All lines between the start of the listing below and the line containing "Aim: change settings", inclusive, must be repeated exactly.

#####
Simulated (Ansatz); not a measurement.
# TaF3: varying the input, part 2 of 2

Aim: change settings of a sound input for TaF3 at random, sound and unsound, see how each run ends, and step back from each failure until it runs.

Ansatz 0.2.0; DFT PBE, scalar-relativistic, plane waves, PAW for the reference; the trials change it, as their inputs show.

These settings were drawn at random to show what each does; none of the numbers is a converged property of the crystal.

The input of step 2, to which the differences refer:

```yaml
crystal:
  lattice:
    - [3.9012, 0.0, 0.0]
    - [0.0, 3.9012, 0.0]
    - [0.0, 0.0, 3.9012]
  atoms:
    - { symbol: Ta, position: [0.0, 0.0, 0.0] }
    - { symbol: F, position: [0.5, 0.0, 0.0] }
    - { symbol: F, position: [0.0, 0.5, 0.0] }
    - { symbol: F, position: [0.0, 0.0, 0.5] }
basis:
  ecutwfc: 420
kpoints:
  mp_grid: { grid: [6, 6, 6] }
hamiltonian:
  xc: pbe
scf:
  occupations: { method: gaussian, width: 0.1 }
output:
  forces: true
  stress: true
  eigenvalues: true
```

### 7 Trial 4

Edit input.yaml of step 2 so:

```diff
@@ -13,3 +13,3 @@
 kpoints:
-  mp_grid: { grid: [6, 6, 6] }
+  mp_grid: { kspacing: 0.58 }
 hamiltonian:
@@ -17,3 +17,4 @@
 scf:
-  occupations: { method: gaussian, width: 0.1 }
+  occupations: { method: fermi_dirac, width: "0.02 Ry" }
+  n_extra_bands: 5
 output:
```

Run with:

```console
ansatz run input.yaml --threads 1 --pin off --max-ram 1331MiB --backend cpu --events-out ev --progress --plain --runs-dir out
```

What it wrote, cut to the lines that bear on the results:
#####

**ANSWER AREA:**
Simulated (Ansatz); not a measurement.
# TaF3: varying the input, part 2 of 2

Aim: change settings of a sound input for TaF3 at random, sound and unsound, see how each run ends, and step back from each failure until it runs.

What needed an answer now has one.